>>>
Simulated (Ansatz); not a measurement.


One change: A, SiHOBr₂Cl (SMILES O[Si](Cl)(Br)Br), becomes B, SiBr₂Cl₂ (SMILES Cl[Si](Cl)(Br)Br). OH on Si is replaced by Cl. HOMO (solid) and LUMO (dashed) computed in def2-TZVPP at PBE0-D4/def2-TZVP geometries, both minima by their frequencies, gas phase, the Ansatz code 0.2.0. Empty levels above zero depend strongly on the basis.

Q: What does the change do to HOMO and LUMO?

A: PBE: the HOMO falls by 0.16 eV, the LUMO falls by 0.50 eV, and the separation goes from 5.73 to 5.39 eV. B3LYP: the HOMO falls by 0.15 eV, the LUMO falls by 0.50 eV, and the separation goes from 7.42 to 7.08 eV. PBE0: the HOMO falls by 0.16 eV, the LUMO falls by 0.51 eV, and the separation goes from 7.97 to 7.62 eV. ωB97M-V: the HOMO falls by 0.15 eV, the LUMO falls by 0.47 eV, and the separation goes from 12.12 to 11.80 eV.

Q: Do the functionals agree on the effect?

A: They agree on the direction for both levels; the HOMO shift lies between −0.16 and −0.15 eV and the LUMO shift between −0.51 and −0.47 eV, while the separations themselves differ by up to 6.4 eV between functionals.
<<<

» **ASSIGNMENT**: Exact duplication is required for the lines above, from the line that contains "Q: What does the change do to HOMO and LUMO?" to the line that contains "Q: Do the functionals agree on the effect?", inclusive; omit all others.

» **WRITTEN REPLY**:
Q: What does the change do to HOMO and LUMO?

A: PBE: the HOMO falls by 0.16 eV, the LUMO falls by 0.50 eV, and the separation goes from 5.73 to 5.39 eV. B3LYP: the HOMO falls by 0.15 eV, the LUMO falls by 0.50 eV, and the separation goes from 7.42 to 7.08 eV. PBE0: the HOMO falls by 0.16 eV, the LUMO falls by 0.51 eV, and the separation goes from 7.97 to 7.62 eV. ωB97M-V: the HOMO falls by 0.15 eV, the LUMO falls by 0.47 eV, and the separation goes from 12.12 to 11.80 eV.

Q: Do the functionals agree on the effect?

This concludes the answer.